▶ [Brief]:
Type again, exactly, the lines below from the start through the line that includes "Level: GIAO KT3/pcSseg-1".

****************
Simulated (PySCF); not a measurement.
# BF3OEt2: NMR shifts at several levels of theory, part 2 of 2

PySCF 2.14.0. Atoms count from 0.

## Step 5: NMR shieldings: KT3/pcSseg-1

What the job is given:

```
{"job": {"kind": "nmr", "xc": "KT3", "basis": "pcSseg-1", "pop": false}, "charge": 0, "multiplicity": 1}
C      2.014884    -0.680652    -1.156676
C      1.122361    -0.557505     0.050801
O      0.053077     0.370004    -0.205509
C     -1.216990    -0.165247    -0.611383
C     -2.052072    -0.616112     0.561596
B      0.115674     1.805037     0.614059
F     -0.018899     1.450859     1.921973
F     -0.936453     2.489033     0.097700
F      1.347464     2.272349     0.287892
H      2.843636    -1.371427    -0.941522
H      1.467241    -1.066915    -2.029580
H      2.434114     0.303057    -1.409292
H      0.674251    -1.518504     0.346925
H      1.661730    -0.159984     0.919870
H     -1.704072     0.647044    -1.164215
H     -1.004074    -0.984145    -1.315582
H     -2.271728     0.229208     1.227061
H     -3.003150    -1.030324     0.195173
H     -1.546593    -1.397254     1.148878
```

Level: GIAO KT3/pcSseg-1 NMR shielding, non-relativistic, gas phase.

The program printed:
****************

▶ [Problem solution]:
Simulated (PySCF); not a measurement.
# BF3OEt2: NMR shifts at several levels of theory, part 2 of 2

PySCF 2.14.0. Atoms count from 0.

## Step 5: NMR shieldings: KT3/pcSseg-1

What the job is given:

```
{"job": {"kind": "nmr", "xc": "KT3", "basis": "pcSseg-1", "pop": false}, "charge": 0, "multiplicity": 1}
C      2.014884    -0.680652    -1.156676
C      1.122361    -0.557505     0.050801
O      0.053077     0.370004    -0.205509
C     -1.216990    -0.165247    -0.611383
C     -2.052072    -0.616112     0.561596
B      0.115674     1.805037     0.614059
F     -0.018899     1.450859     1.921973
F     -0.936453     2.489033     0.097700
F      1.347464     2.272349     0.287892
H      2.843636    -1.371427    -0.941522
H      1.467241    -1.066915    -2.029580
H      2.434114     0.303057    -1.409292
H      0.674251    -1.518504     0.346925
H      1.661730    -0.159984     0.919870
H     -1.704072     0.647044    -1.164215
H     -1.004074    -0.984145    -1.315582
H     -2.271728     0.229208     1.227061
H     -3.003150    -1.030324     0.195173
H     -1.546593    -1.397254     1.148878
```

Level: GIAO KT3/pcSseg-1 NMR shielding, non-relativistic, gas phase.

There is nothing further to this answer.